Given information =
+---+

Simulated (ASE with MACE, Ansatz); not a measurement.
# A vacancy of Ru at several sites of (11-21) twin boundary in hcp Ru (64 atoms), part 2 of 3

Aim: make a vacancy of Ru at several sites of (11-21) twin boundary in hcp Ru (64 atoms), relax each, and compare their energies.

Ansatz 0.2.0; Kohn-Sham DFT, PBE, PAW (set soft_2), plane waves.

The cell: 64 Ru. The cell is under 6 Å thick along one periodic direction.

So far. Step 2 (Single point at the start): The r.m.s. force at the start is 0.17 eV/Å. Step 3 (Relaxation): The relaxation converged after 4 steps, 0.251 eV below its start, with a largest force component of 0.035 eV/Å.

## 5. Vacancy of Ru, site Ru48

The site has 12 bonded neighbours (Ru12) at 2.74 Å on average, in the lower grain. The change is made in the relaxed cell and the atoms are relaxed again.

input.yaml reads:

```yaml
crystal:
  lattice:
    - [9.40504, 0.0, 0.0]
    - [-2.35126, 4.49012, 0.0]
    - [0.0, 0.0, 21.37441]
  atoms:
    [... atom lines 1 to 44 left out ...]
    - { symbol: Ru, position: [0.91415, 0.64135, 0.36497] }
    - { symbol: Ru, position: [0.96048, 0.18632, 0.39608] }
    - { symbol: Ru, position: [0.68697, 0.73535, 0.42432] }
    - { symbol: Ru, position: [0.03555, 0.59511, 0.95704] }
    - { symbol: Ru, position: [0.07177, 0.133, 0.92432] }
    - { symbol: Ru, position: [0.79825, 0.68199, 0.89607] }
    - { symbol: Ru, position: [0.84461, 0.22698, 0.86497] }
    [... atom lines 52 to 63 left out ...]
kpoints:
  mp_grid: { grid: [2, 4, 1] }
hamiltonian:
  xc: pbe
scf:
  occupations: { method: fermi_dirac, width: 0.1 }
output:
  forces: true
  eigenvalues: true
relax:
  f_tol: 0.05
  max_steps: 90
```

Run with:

+---+

Activity = Write out the records exactly, starting at the first line and stopping after the line that contains "The cell: 64".

Written response =
Simulated (ASE with MACE, Ansatz); not a measurement.
# A vacancy of Ru at several sites of (11-21) twin boundary in hcp Ru (64 atoms), part 2 of 3

Aim: make a vacancy of Ru at several sites of (11-21) twin boundary in hcp Ru (64 atoms), relax each, and compare their energies.

Ansatz 0.2.0; Kohn-Sham DFT, PBE, PAW (set soft_2), plane waves.

The cell: 64 Ru. The cell is under 6 Å thick along one periodic direction.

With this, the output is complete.